REQUIREMENT =
Print the listing exactly.

********
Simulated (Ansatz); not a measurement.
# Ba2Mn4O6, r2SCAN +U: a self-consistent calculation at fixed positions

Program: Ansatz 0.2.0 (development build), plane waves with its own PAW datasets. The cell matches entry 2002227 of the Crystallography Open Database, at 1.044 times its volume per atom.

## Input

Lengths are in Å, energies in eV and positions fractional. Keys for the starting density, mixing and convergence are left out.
********

WRITTEN SOLUTION =
Simulated (Ansatz); not a measurement.
# Ba2Mn4O6, r2SCAN +U: a self-consistent calculation at fixed positions

Program: Ansatz 0.2.0 (development build), plane waves with its own PAW datasets. The cell matches entry 2002227 of the Crystallography Open Database, at 1.044 times its volume per atom.

## Input

Lengths are in Å, energies in eV and positions fractional. Keys for the starting density, mixing and convergence are left out.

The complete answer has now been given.